—————
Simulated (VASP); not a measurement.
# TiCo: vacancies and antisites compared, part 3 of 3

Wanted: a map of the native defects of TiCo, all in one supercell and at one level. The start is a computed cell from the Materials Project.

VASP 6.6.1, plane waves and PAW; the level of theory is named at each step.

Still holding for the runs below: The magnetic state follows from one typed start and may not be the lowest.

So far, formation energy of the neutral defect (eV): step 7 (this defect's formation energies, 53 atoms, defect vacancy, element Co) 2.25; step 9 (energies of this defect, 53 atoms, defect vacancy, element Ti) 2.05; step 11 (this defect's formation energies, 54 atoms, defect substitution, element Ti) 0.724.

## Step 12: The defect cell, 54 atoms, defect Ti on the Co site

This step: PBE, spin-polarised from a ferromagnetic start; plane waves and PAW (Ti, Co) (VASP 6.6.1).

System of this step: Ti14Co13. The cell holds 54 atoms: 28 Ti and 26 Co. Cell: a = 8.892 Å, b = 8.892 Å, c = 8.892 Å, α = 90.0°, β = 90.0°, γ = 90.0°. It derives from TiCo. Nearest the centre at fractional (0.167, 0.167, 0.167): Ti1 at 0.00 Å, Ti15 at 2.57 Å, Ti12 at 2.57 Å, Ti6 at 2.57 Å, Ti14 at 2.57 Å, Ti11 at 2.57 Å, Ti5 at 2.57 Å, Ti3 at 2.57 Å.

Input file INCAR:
—————

- Brief: Once more, write out the records exactly as they are.

- Written reply:
Simulated (VASP); not a measurement.
# TiCo: vacancies and antisites compared, part 3 of 3

Wanted: a map of the native defects of TiCo, all in one supercell and at one level. The start is a computed cell from the Materials Project.

VASP 6.6.1, plane waves and PAW; the level of theory is named at each step.

Still holding for the runs below: The magnetic state follows from one typed start and may not be the lowest.

So far, formation energy of the neutral defect (eV): step 7 (this defect's formation energies, 53 atoms, defect vacancy, element Co) 2.25; step 9 (energies of this defect, 53 atoms, defect vacancy, element Ti) 2.05; step 11 (this defect's formation energies, 54 atoms, defect substitution, element Ti) 0.724.

## Step 12: The defect cell, 54 atoms, defect Ti on the Co site

This step: PBE, spin-polarised from a ferromagnetic start; plane waves and PAW (Ti, Co) (VASP 6.6.1).

System of this step: Ti14Co13. The cell holds 54 atoms: 28 Ti and 26 Co. Cell: a = 8.892 Å, b = 8.892 Å, c = 8.892 Å, α = 90.0°, β = 90.0°, γ = 90.0°. It derives from TiCo. Nearest the centre at fractional (0.167, 0.167, 0.167): Ti1 at 0.00 Å, Ti15 at 2.57 Å, Ti12 at 2.57 Å, Ti6 at 2.57 Å, Ti14 at 2.57 Å, Ti11 at 2.57 Å, Ti5 at 2.57 Å, Ti3 at 2.57 Å.

Input file INCAR:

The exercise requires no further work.